◆ Material shown
------------

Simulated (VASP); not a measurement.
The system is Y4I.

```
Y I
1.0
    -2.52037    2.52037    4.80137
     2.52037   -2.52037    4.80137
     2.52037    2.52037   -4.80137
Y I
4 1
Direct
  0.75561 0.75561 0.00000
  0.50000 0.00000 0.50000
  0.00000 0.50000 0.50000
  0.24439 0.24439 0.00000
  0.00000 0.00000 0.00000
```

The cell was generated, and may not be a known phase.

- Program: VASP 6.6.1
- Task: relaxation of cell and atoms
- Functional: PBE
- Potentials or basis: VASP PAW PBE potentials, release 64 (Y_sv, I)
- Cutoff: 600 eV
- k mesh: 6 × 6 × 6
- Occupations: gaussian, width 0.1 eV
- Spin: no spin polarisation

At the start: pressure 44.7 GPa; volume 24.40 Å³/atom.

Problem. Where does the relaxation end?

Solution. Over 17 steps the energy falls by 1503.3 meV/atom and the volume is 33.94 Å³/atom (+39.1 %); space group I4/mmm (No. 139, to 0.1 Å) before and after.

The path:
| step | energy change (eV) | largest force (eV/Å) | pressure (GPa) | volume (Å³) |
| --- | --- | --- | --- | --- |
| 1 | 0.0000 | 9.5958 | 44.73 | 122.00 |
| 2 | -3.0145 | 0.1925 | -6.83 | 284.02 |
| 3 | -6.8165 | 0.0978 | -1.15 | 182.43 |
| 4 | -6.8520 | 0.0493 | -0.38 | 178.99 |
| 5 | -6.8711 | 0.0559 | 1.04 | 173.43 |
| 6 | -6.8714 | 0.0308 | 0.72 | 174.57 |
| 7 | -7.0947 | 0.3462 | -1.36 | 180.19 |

------------

◆ Work request
Reproduce the data above in full. Leave nothing out.

◆ Task solution
Simulated (VASP); not a measurement.
The system is Y4I.

```
Y I
1.0
    -2.52037    2.52037    4.80137
     2.52037   -2.52037    4.80137
     2.52037    2.52037   -4.80137
Y I
4 1
Direct
  0.75561 0.75561 0.00000
  0.50000 0.00000 0.50000
  0.00000 0.50000 0.50000
  0.24439 0.24439 0.00000
  0.00000 0.00000 0.00000
```

The cell was generated, and may not be a known phase.

- Program: VASP 6.6.1
- Task: relaxation of cell and atoms
- Functional: PBE
- Potentials or basis: VASP PAW PBE potentials, release 64 (Y_sv, I)
- Cutoff: 600 eV
- k mesh: 6 × 6 × 6
- Occupations: gaussian, width 0.1 eV
- Spin: no spin polarisation

At the start: pressure 44.7 GPa; volume 24.40 Å³/atom.

Problem. Where does the relaxation end?

Solution. Over 17 steps the energy falls by 1503.3 meV/atom and the volume is 33.94 Å³/atom (+39.1 %); space group I4/mmm (No. 139, to 0.1 Å) before and after.

The path:
| step | energy change (eV) | largest force (eV/Å) | pressure (GPa) | volume (Å³) |
| --- | --- | --- | --- | --- |
| 1 | 0.0000 | 9.5958 | 44.73 | 122.00 |
| 2 | -3.0145 | 0.1925 | -6.83 | 284.02 |
| 3 | -6.8165 | 0.0978 | -1.15 | 182.43 |
| 4 | -6.8520 | 0.0493 | -0.38 | 178.99 |
| 5 | -6.8711 | 0.0559 | 1.04 | 173.43 |
| 6 | -6.8714 | 0.0308 | 0.72 | 174.57 |
| 7 | -7.0947 | 0.3462 | -1.36 | 180.19 |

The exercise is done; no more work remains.